Work request —
For this task, copy the data that follows exactly, keeping every character.

++++ Provided data ++++

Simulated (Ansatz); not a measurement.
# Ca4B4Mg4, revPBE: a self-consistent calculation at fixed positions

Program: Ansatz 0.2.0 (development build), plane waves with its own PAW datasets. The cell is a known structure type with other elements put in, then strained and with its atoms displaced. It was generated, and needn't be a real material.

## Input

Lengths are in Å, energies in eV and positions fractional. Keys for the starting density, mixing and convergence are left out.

++++

Answer box —
Simulated (Ansatz); not a measurement.
# Ca4B4Mg4, revPBE: a self-consistent calculation at fixed positions

Program: Ansatz 0.2.0 (development build), plane waves with its own PAW datasets. The cell is a known structure type with other elements put in, then strained and with its atoms displaced. It was generated, and needn't be a real material.

## Input

Lengths are in Å, energies in eV and positions fractional. Keys for the starting density, mixing and convergence are left out.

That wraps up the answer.